> WORK INSTRUCTION: The reply must return each line of the data exactly.

> EXTRACTED MATERIAL:
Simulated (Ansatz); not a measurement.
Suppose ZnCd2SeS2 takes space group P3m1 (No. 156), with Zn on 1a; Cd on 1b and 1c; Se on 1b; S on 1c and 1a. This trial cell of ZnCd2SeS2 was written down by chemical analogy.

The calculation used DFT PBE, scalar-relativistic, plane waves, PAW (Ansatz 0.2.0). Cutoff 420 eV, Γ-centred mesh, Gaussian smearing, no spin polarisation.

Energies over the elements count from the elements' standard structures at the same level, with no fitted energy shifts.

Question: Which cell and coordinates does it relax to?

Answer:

> WRITTEN ANSWER:
Simulated (Ansatz); not a measurement.
Suppose ZnCd2SeS2 takes space group P3m1 (No. 156), with Zn on 1a; Cd on 1b and 1c; Se on 1b; S on 1c and 1a. This trial cell of ZnCd2SeS2 was written down by chemical analogy.

The calculation used DFT PBE, scalar-relativistic, plane waves, PAW (Ansatz 0.2.0). Cutoff 420 eV, Γ-centred mesh, Gaussian smearing, no spin polarisation.

Energies over the elements count from the elements' standard structures at the same level, with no fitted energy shifts.

Question: Which cell and coordinates does it relax to?

Answer:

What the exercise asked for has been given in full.